* WORK ITEM *
Give again the entries below exactly, beginning at the first line and ending at the line with "(The calculation used".

====================
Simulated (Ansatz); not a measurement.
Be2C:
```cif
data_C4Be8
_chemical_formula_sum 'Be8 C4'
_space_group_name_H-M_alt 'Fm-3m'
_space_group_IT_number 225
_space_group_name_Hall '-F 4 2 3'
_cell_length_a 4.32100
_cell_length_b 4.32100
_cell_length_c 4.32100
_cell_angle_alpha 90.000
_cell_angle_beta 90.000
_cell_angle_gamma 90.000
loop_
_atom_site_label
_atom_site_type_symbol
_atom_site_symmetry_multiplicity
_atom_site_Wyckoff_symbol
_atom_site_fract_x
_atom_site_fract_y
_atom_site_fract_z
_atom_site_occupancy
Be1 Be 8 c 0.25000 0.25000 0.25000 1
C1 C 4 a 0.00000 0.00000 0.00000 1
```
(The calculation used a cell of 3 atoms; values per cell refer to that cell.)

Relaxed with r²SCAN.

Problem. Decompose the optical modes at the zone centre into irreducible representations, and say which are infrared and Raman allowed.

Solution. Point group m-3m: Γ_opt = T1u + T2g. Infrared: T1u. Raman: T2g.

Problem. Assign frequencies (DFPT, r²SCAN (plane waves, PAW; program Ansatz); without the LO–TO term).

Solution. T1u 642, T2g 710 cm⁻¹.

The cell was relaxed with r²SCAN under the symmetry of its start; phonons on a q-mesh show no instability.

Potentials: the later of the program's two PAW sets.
====================

* EXERCISE RESPONSE *
Simulated (Ansatz); not a measurement.
Be2C:
```cif
data_C4Be8
_chemical_formula_sum 'Be8 C4'
_space_group_name_H-M_alt 'Fm-3m'
_space_group_IT_number 225
_space_group_name_Hall '-F 4 2 3'
_cell_length_a 4.32100
_cell_length_b 4.32100
_cell_length_c 4.32100
_cell_angle_alpha 90.000
_cell_angle_beta 90.000
_cell_angle_gamma 90.000
loop_
_atom_site_label
_atom_site_type_symbol
_atom_site_symmetry_multiplicity
_atom_site_Wyckoff_symbol
_atom_site_fract_x
_atom_site_fract_y
_atom_site_fract_z
_atom_site_occupancy
Be1 Be 8 c 0.25000 0.25000 0.25000 1
C1 C 4 a 0.00000 0.00000 0.00000 1
```
(The calculation used a cell of 3 atoms; values per cell refer to that cell.)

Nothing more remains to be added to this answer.